-- Work instruction --
Please set down the whole listing again, precisely.

-- Provided records --
◆ ◆ ◆
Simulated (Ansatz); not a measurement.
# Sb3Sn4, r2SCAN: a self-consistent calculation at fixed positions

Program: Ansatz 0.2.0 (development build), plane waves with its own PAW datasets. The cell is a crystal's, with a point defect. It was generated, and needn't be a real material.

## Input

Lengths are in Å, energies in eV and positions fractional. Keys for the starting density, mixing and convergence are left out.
◆ ◆ ◆

-- Answer section --
Simulated (Ansatz); not a measurement.
# Sb3Sn4, r2SCAN: a self-consistent calculation at fixed positions

Program: Ansatz 0.2.0 (development build), plane waves with its own PAW datasets. The cell is a crystal's, with a point defect. It was generated, and needn't be a real material.

## Input

Lengths are in Å, energies in eV and positions fractional. Keys for the starting density, mixing and convergence are left out.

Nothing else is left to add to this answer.